::: Supplied entries

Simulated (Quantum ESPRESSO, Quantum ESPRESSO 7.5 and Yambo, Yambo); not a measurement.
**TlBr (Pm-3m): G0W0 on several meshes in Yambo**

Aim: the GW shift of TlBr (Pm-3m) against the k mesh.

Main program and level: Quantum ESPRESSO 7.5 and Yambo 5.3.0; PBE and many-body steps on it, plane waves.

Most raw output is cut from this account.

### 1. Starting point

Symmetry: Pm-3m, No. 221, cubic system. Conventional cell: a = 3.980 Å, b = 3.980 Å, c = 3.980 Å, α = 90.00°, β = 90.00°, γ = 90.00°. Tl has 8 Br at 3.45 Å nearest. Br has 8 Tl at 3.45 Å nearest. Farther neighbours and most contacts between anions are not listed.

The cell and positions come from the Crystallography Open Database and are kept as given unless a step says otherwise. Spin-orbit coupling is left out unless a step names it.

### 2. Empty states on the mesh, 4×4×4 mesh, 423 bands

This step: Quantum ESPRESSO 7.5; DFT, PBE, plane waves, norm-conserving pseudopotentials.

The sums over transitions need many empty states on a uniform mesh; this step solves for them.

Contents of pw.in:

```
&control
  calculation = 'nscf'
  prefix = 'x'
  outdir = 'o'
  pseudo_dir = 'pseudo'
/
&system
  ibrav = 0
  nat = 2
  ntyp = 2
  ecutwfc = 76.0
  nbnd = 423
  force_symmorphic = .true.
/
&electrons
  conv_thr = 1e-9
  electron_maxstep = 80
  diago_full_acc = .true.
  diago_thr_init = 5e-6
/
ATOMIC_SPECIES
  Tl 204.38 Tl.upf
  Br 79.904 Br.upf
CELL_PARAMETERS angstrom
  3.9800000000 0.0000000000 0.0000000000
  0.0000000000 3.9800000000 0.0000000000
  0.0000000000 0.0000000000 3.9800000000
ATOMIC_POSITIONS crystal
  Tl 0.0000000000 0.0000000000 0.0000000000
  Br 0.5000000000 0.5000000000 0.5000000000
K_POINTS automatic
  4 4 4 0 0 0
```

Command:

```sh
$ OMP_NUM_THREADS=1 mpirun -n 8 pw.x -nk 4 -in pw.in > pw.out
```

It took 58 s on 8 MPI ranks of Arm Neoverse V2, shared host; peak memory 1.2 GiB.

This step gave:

::::::

Work instruction:
Lines from the start of the material above through the line containing "### 1. Starting point" are to be duplicated exactly, and only those.

Answer box:
Simulated (Quantum ESPRESSO, Quantum ESPRESSO 7.5 and Yambo, Yambo); not a measurement.
**TlBr (Pm-3m): G0W0 on several meshes in Yambo**

Aim: the GW shift of TlBr (Pm-3m) against the k mesh.

Main program and level: Quantum ESPRESSO 7.5 and Yambo 5.3.0; PBE and many-body steps on it, plane waves.

Most raw output is cut from this account.

### 1. Starting point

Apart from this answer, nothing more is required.